▸ Data extracts
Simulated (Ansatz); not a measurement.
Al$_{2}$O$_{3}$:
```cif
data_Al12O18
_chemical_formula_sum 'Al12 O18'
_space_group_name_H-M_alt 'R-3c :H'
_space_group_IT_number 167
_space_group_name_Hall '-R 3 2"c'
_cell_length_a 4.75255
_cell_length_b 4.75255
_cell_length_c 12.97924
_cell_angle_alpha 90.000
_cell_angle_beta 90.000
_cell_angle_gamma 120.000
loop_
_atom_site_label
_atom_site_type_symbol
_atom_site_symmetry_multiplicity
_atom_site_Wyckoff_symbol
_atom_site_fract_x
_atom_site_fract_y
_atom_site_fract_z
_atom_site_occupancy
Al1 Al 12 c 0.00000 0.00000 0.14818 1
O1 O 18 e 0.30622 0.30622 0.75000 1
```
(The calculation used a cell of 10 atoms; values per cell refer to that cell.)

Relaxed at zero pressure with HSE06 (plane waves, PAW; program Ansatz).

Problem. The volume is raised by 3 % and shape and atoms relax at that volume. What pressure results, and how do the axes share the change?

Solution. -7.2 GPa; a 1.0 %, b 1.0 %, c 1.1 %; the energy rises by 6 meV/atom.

▸ Work order
Return the full listing, word for word.

▸ Response
Simulated (Ansatz); not a measurement.
Al$_{2}$O$_{3}$:
```cif
data_Al12O18
_chemical_formula_sum 'Al12 O18'
_space_group_name_H-M_alt 'R-3c :H'
_space_group_IT_number 167
_space_group_name_Hall '-R 3 2"c'
_cell_length_a 4.75255
_cell_length_b 4.75255
_cell_length_c 12.97924
_cell_angle_alpha 90.000
_cell_angle_beta 90.000
_cell_angle_gamma 120.000
loop_
_atom_site_label
_atom_site_type_symbol
_atom_site_symmetry_multiplicity
_atom_site_Wyckoff_symbol
_atom_site_fract_x
_atom_site_fract_y
_atom_site_fract_z
_atom_site_occupancy
Al1 Al 12 c 0.00000 0.00000 0.14818 1
O1 O 18 e 0.30622 0.30622 0.75000 1
```
(The calculation used a cell of 10 atoms; values per cell refer to that cell.)

Relaxed at zero pressure with HSE06 (plane waves, PAW; program Ansatz).

Problem. The volume is raised by 3 % and shape and atoms relax at that volume. What pressure results, and how do the axes share the change?

Solution. -7.2 GPa; a 1.0 %, b 1.0 %, c 1.1 %; the energy rises by 6 meV/atom.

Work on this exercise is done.